- Opening Delimiter -
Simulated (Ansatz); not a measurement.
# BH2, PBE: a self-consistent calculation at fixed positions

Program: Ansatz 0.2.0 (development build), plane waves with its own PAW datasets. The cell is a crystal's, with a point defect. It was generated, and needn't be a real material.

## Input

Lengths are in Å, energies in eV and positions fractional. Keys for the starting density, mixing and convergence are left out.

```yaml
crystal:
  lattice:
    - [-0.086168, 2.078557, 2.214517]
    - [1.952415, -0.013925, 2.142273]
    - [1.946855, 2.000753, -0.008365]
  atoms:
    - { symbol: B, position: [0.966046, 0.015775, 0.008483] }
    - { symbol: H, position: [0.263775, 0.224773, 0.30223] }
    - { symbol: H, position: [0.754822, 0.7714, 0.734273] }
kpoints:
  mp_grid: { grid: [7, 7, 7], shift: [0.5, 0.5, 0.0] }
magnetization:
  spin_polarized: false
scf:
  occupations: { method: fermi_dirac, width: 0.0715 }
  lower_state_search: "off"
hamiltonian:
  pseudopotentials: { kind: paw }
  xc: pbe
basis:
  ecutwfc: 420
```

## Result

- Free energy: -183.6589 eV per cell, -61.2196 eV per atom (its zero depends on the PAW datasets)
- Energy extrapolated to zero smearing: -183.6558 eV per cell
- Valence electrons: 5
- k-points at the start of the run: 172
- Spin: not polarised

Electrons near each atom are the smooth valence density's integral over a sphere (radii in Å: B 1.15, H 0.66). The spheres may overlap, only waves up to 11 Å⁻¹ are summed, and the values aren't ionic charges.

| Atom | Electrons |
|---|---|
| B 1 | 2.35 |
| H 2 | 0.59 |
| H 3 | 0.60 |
- Closing Delimiter -

Retype all of the material, exactly as written.

# [PROBLEM SOLUTION]
Simulated (Ansatz); not a measurement.
# BH2, PBE: a self-consistent calculation at fixed positions

Program: Ansatz 0.2.0 (development build), plane waves with its own PAW datasets. The cell is a crystal's, with a point defect. It was generated, and needn't be a real material.

## Input

Lengths are in Å, energies in eV and positions fractional. Keys for the starting density, mixing and convergence are left out.

```yaml
crystal:
  lattice:
    - [-0.086168, 2.078557, 2.214517]
    - [1.952415, -0.013925, 2.142273]
    - [1.946855, 2.000753, -0.008365]
  atoms:
    - { symbol: B, position: [0.966046, 0.015775, 0.008483] }
    - { symbol: H, position: [0.263775, 0.224773, 0.30223] }
    - { symbol: H, position: [0.754822, 0.7714, 0.734273] }
kpoints:
  mp_grid: { grid: [7, 7, 7], shift: [0.5, 0.5, 0.0] }
magnetization:
  spin_polarized: false
scf:
  occupations: { method: fermi_dirac, width: 0.0715 }
  lower_state_search: "off"
hamiltonian:
  pseudopotentials: { kind: paw }
  xc: pbe
basis:
  ecutwfc: 420
```

## Result

- Free energy: -183.6589 eV per cell, -61.2196 eV per atom (its zero depends on the PAW datasets)
- Energy extrapolated to zero smearing: -183.6558 eV per cell
- Valence electrons: 5
- k-points at the start of the run: 172
- Spin: not polarised

Electrons near each atom are the smooth valence density's integral over a sphere (radii in Å: B 1.15, H 0.66). The spheres may overlap, only waves up to 11 Å⁻¹ are summed, and the values aren't ionic charges.

| Atom | Electrons |
|---|---|
| B 1 | 2.35 |
| H 2 | 0.59 |
| H 3 | 0.60 |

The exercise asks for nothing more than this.